Action item:
Make a word-for-word copy of the entries below from their first line through the line with "Ansatz 0.2.0 |", and add nothing.

Dataset extract:
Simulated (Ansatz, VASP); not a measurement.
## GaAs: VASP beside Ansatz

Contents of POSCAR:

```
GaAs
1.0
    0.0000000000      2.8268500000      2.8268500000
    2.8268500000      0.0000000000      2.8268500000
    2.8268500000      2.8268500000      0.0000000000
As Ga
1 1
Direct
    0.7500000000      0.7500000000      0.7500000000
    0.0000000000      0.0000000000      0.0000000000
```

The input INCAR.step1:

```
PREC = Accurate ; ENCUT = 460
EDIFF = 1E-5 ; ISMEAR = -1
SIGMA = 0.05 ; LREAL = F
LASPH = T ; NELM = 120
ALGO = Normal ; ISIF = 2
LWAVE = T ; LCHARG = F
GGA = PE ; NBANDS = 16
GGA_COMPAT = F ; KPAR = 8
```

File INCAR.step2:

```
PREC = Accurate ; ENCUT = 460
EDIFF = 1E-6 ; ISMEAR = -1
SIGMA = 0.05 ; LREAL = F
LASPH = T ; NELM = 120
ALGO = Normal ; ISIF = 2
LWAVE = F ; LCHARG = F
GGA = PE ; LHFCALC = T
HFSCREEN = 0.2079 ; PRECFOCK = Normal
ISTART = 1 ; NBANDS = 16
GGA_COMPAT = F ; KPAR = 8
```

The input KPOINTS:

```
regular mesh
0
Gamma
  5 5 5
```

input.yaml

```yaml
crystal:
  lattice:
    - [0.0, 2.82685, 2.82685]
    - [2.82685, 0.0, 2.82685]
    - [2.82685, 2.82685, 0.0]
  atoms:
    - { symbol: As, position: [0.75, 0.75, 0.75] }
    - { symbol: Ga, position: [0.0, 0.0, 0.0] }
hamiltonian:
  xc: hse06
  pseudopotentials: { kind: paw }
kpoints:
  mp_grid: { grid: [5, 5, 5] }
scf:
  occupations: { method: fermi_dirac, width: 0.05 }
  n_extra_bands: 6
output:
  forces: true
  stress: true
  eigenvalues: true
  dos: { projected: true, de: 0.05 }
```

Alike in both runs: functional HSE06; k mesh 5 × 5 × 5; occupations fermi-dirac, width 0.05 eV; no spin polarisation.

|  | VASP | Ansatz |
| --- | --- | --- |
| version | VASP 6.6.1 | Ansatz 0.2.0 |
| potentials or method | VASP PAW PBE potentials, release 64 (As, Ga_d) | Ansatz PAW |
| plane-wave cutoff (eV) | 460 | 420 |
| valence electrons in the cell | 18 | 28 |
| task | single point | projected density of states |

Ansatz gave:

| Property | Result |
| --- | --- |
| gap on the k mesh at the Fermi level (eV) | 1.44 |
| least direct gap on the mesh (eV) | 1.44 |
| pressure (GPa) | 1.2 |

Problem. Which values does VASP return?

Response:
Simulated (Ansatz, VASP); not a measurement.
## GaAs: VASP beside Ansatz

Contents of POSCAR:

```
GaAs
1.0
    0.0000000000      2.8268500000      2.8268500000
    2.8268500000      0.0000000000      2.8268500000
    2.8268500000      2.8268500000      0.0000000000
As Ga
1 1
Direct
    0.7500000000      0.7500000000      0.7500000000
    0.0000000000      0.0000000000      0.0000000000
```

The input INCAR.step1:

```
PREC = Accurate ; ENCUT = 460
EDIFF = 1E-5 ; ISMEAR = -1
SIGMA = 0.05 ; LREAL = F
LASPH = T ; NELM = 120
ALGO = Normal ; ISIF = 2
LWAVE = T ; LCHARG = F
GGA = PE ; NBANDS = 16
GGA_COMPAT = F ; KPAR = 8
```

File INCAR.step2:

```
PREC = Accurate ; ENCUT = 460
EDIFF = 1E-6 ; ISMEAR = -1
SIGMA = 0.05 ; LREAL = F
LASPH = T ; NELM = 120
ALGO = Normal ; ISIF = 2
LWAVE = F ; LCHARG = F
GGA = PE ; LHFCALC = T
HFSCREEN = 0.2079 ; PRECFOCK = Normal
ISTART = 1 ; NBANDS = 16
GGA_COMPAT = F ; KPAR = 8
```

The input KPOINTS:

```
regular mesh
0
Gamma
  5 5 5
```

input.yaml

```yaml
crystal:
  lattice:
    - [0.0, 2.82685, 2.82685]
    - [2.82685, 0.0, 2.82685]
    - [2.82685, 2.82685, 0.0]
  atoms:
    - { symbol: As, position: [0.75, 0.75, 0.75] }
    - { symbol: Ga, position: [0.0, 0.0, 0.0] }
hamiltonian:
  xc: hse06
  pseudopotentials: { kind: paw }
kpoints:
  mp_grid: { grid: [5, 5, 5] }
scf:
  occupations: { method: fermi_dirac, width: 0.05 }
  n_extra_bands: 6
output:
  forces: true
  stress: true
  eigenvalues: true
  dos: { projected: true, de: 0.05 }
```

Alike in both runs: functional HSE06; k mesh 5 × 5 × 5; occupations fermi-dirac, width 0.05 eV; no spin polarisation.

|  | VASP | Ansatz |
| --- | --- | --- |
| version | VASP 6.6.1 | Ansatz 0.2.0 |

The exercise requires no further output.